REQUIRED ACTION >> Start the output with the opening line of the listing below and continue, reproducing each line exactly, up to and including the line that contains "All numbers are".

_ _ _ _ _

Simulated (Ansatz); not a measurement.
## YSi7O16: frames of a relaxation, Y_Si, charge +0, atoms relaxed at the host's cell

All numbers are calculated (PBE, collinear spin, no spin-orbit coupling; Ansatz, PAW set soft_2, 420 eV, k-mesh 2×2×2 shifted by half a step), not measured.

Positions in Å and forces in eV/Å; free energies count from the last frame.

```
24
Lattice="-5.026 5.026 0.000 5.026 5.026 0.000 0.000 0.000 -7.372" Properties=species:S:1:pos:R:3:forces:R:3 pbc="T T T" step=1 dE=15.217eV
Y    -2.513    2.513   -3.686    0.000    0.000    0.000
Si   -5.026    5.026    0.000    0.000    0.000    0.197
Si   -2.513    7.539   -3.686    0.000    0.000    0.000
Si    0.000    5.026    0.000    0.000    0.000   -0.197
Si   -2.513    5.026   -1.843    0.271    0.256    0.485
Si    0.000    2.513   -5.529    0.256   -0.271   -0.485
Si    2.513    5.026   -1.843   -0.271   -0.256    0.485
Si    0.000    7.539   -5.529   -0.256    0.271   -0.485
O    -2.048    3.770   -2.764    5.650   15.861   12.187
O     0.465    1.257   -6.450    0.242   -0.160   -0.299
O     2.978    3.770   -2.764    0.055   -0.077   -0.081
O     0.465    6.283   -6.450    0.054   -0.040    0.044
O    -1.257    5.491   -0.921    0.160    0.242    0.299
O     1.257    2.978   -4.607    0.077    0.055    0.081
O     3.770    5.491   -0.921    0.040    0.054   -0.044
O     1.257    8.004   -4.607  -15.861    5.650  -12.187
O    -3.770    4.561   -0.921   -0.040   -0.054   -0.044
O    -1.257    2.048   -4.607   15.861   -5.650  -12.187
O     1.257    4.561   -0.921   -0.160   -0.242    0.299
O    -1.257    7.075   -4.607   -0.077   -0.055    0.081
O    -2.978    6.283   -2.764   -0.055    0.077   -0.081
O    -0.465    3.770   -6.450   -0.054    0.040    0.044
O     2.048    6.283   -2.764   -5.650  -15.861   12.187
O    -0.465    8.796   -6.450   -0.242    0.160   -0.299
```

_ _ _ _ _

EXERCISE ANSWER >>
Simulated (Ansatz); not a measurement.
## YSi7O16: frames of a relaxation, Y_Si, charge +0, atoms relaxed at the host's cell

All numbers are calculated (PBE, collinear spin, no spin-orbit coupling; Ansatz, PAW set soft_2, 420 eV, k-mesh 2×2×2 shifted by half a step), not measured.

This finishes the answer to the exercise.